- [Requirement] Your answer should repeat every record verbatim.

******************************

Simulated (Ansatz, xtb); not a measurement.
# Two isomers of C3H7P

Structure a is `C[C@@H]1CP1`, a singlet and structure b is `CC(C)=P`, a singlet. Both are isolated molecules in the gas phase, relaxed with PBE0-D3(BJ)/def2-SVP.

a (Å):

******************************

- [Written response]
Simulated (Ansatz, xtb); not a measurement.
# Two isomers of C3H7P

Structure a is `C[C@@H]1CP1`, a singlet and structure b is `CC(C)=P`, a singlet. Both are isolated molecules in the gas phase, relaxed with PBE0-D3(BJ)/def2-SVP.

a (Å):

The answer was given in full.